ASSIGNED TASK: Lines below starting with the line with "Li 2 | 5.23 |" and going on through the line with "Long-wave Fourier components" must be output exactly; the rest of the records must be left out.

»»

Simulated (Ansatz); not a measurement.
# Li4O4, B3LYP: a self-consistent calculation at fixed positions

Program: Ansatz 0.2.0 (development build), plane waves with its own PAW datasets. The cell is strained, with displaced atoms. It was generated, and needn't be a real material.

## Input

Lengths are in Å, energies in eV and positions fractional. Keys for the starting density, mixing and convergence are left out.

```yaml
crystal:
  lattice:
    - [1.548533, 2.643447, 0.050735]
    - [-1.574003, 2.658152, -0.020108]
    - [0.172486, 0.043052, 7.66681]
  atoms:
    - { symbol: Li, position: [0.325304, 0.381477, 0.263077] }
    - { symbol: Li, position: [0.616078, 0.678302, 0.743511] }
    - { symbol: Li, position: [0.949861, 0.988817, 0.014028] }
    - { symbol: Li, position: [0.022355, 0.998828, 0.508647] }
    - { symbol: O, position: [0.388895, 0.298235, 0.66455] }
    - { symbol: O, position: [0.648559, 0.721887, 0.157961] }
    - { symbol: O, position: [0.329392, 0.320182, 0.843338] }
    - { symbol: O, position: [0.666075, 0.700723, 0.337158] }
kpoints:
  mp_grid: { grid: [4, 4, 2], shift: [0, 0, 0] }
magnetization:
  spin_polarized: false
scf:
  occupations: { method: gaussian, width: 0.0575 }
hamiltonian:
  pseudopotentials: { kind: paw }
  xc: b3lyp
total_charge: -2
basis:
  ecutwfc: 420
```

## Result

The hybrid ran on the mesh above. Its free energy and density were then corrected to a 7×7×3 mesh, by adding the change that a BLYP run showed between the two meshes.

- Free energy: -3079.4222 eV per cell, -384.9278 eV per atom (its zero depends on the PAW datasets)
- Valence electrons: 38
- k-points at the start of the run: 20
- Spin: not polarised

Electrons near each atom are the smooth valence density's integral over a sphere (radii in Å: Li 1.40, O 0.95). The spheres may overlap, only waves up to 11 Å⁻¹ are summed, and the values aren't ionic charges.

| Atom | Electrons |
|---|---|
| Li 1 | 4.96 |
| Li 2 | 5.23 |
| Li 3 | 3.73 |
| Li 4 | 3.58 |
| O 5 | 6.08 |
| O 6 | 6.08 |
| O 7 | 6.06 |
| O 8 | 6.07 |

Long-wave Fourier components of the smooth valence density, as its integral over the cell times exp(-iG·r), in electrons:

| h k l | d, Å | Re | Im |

««

YOUR SOLUTION:
| Li 2 | 5.23 |
| Li 3 | 3.73 |
| Li 4 | 3.58 |
| O 5 | 6.08 |
| O 6 | 6.08 |
| O 7 | 6.06 |
| O 8 | 6.07 |

Long-wave Fourier components of the smooth valence density, as its integral over the cell times exp(-iG·r), in electrons:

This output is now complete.